EXTRACTED INFORMATION:
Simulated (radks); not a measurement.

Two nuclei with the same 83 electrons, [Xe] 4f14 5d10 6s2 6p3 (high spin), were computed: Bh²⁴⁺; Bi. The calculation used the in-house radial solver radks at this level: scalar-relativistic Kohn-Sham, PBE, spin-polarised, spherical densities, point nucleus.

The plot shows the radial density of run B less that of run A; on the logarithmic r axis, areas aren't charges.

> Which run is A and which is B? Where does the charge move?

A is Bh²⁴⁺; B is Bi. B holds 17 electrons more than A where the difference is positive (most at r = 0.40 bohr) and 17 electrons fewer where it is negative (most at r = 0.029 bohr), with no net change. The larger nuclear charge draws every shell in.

WORK TASK: The entire set of records should be returned exactly.

TASK RESPONSE:
Simulated (radks); not a measurement.

Two nuclei with the same 83 electrons, [Xe] 4f14 5d10 6s2 6p3 (high spin), were computed: Bh²⁴⁺; Bi. The calculation used the in-house radial solver radks at this level: scalar-relativistic Kohn-Sham, PBE, spin-polarised, spherical densities, point nucleus.

The plot shows the radial density of run B less that of run A; on the logarithmic r axis, areas aren't charges.

> Which run is A and which is B? Where does the charge move?

A is Bh²⁴⁺; B is Bi. B holds 17 electrons more than A where the difference is positive (most at r = 0.40 bohr) and 17 electrons fewer where it is negative (most at r = 0.029 bohr), with no net change. The larger nuclear charge draws every shell in.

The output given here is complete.